_Entries provided_
==*==

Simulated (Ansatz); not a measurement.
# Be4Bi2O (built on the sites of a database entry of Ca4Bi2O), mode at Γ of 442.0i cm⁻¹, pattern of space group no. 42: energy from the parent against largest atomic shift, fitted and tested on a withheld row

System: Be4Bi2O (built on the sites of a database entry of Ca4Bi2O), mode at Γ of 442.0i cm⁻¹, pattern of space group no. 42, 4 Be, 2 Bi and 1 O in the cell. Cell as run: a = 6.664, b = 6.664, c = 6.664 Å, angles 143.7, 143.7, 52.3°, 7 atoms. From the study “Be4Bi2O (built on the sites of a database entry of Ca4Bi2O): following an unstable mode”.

==*==

_Task item_
Return each line above precisely as written.

_Exercise response_
Simulated (Ansatz); not a measurement.
# Be4Bi2O (built on the sites of a database entry of Ca4Bi2O), mode at Γ of 442.0i cm⁻¹, pattern of space group no. 42: energy from the parent against largest atomic shift, fitted and tested on a withheld row

System: Be4Bi2O (built on the sites of a database entry of Ca4Bi2O), mode at Γ of 442.0i cm⁻¹, pattern of space group no. 42, 4 Be, 2 Bi and 1 O in the cell. Cell as run: a = 6.664, b = 6.664, c = 6.664 Å, angles 143.7, 143.7, 52.3°, 7 atoms. From the study “Be4Bi2O (built on the sites of a database entry of Ca4Bi2O): following an unstable mode”.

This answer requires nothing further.